[Source data]
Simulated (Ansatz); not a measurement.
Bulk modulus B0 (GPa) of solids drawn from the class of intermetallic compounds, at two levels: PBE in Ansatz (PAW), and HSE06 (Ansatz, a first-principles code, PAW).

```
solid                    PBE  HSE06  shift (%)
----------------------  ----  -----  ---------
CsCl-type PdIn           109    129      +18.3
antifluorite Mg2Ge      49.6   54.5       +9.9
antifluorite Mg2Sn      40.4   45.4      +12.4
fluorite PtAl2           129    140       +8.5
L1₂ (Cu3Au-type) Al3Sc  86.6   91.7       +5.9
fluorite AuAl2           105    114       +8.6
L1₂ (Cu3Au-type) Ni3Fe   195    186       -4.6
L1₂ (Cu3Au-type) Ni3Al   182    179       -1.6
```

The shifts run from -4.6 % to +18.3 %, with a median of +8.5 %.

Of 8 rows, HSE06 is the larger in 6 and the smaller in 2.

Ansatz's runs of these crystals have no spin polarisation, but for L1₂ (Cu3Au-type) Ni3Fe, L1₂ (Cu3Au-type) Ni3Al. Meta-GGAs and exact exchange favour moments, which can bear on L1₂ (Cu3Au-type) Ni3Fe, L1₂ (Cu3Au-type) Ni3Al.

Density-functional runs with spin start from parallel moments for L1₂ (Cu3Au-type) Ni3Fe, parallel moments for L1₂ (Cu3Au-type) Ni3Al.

[Exercise] Could you transcribe all of the data exactly as it is given?

[Answer area]
Simulated (Ansatz); not a measurement.
Bulk modulus B0 (GPa) of solids drawn from the class of intermetallic compounds, at two levels: PBE in Ansatz (PAW), and HSE06 (Ansatz, a first-principles code, PAW).

```
solid                    PBE  HSE06  shift (%)
----------------------  ----  -----  ---------
CsCl-type PdIn           109    129      +18.3
antifluorite Mg2Ge      49.6   54.5       +9.9
antifluorite Mg2Sn      40.4   45.4      +12.4
fluorite PtAl2           129    140       +8.5
L1₂ (Cu3Au-type) Al3Sc  86.6   91.7       +5.9
fluorite AuAl2           105    114       +8.6
L1₂ (Cu3Au-type) Ni3Fe   195    186       -4.6
L1₂ (Cu3Au-type) Ni3Al   182    179       -1.6
```

The shifts run from -4.6 % to +18.3 %, with a median of +8.5 %.

Of 8 rows, HSE06 is the larger in 6 and the smaller in 2.

Ansatz's runs of these crystals have no spin polarisation, but for L1₂ (Cu3Au-type) Ni3Fe, L1₂ (Cu3Au-type) Ni3Al. Meta-GGAs and exact exchange favour moments, which can bear on L1₂ (Cu3Au-type) Ni3Fe, L1₂ (Cu3Au-type) Ni3Al.

Density-functional runs with spin start from parallel moments for L1₂ (Cu3Au-type) Ni3Fe, parallel moments for L1₂ (Cu3Au-type) Ni3Al.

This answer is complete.